---------- Information provided
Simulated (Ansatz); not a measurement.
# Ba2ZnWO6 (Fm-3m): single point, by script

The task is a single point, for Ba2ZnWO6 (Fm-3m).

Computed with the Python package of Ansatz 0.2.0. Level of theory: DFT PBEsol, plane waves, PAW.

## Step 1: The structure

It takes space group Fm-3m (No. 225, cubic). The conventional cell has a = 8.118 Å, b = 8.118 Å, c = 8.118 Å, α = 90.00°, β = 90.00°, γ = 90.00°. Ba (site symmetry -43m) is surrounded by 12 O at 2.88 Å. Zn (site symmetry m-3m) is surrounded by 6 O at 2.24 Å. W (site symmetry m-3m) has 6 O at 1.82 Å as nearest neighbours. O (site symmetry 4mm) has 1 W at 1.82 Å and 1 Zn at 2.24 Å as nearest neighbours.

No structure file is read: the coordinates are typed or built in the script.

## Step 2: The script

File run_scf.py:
--------------------

Assignment:
Will you return exactly the lines above from the one with "Computed with the" down to the one with "## Step 1: The structure", counting both as part of the range?

Task answer:
Computed with the Python package of Ansatz 0.2.0. Level of theory: DFT PBEsol, plane waves, PAW.

## Step 1: The structure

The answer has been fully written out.